◆ **DATA UNDER STUDY**
================================
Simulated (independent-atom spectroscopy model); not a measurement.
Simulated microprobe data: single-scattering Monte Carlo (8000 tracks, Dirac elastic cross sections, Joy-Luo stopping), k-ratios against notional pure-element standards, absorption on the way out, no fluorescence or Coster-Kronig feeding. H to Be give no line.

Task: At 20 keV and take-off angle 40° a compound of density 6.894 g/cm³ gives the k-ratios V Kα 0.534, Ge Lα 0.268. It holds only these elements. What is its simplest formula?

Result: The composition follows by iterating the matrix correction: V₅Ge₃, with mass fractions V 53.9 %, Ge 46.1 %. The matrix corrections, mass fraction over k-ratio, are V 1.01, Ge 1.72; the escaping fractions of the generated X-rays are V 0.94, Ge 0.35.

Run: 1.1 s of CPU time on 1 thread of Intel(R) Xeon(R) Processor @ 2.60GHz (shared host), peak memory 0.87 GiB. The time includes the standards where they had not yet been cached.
================================

◆ **EXERCISE**
Your task for the entries above: copy exactly the span starting with the line with "Task: At 20" and going on through the line with "Result: The composition", both lines included, and nothing else.

◆ **PROBLEM SOLUTION**
Task: At 20 keV and take-off angle 40° a compound of density 6.894 g/cm³ gives the k-ratios V Kα 0.534, Ge Lα 0.268. It holds only these elements. What is its simplest formula?

Result: The composition follows by iterating the matrix correction: V₅Ge₃, with mass fractions V 53.9 %, Ge 46.1 %. The matrix corrections, mass fraction over k-ratio, are V 1.01, Ge 1.72; the escaping fractions of the generated X-rays are V 0.94, Ge 0.35.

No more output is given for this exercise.